##### SOURCE MATERIAL
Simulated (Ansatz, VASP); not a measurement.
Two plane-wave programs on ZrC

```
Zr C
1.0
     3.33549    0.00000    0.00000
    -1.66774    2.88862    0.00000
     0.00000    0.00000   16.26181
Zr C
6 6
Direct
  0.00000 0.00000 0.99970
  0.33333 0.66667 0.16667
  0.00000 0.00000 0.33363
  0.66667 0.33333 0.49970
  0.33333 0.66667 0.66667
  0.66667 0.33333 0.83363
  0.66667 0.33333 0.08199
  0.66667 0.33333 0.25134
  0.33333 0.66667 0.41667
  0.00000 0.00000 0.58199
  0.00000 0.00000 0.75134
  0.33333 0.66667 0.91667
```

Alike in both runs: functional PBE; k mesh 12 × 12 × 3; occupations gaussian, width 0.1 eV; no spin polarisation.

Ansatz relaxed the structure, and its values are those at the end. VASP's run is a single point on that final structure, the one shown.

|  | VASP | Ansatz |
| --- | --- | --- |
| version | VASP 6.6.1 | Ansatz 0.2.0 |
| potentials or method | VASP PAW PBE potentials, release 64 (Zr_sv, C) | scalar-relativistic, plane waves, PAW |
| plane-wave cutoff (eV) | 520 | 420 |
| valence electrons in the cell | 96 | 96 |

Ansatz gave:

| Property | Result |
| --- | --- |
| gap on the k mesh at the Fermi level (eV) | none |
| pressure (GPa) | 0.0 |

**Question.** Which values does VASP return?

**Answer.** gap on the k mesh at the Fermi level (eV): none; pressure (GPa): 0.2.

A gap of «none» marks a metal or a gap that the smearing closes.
##########

## WORK INSTRUCTION
Within the material above, output exactly the lines from the one with "waves, PAW |" through the one with "pressure (GPa): 0.2.", end lines included, and nothing besides.

## PROBLEM SOLUTION
| potentials or method | VASP PAW PBE potentials, release 64 (Zr_sv, C) | scalar-relativistic, plane waves, PAW |
| plane-wave cutoff (eV) | 520 | 420 |
| valence electrons in the cell | 96 | 96 |

Ansatz gave:

| Property | Result |
| --- | --- |
| gap on the k mesh at the Fermi level (eV) | none |
| pressure (GPa) | 0.0 |

**Question.** Which values does VASP return?

**Answer.** gap on the k mesh at the Fermi level (eV): none; pressure (GPa): 0.2.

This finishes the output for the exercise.